Start of DATASET RECORDS

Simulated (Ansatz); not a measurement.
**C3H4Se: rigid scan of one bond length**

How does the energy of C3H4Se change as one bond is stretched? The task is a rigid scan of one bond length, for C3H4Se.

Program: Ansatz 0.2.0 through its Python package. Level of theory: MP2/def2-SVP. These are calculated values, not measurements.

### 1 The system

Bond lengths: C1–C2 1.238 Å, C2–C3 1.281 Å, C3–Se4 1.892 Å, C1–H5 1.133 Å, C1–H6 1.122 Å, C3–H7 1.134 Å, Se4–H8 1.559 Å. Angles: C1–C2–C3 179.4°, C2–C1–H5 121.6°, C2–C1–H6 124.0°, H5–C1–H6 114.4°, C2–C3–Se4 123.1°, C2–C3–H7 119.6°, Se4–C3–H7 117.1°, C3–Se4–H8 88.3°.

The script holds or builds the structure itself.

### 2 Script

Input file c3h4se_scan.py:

End of DATASET RECORDS

** TASK ITEM **
Using the entries above, return exactly the lines from the line with "### 1 The system" to the line with "### 2 Script", counting both of those lines.

** TASK RESULT **
### 1 The system

Bond lengths: C1–C2 1.238 Å, C2–C3 1.281 Å, C3–Se4 1.892 Å, C1–H5 1.133 Å, C1–H6 1.122 Å, C3–H7 1.134 Å, Se4–H8 1.559 Å. Angles: C1–C2–C3 179.4°, C2–C1–H5 121.6°, C2–C1–H6 124.0°, H5–C1–H6 114.4°, C2–C3–Se4 123.1°, C2–C3–H7 119.6°, Se4–C3–H7 117.1°, C3–Se4–H8 88.3°.

The script holds or builds the structure itself.

### 2 Script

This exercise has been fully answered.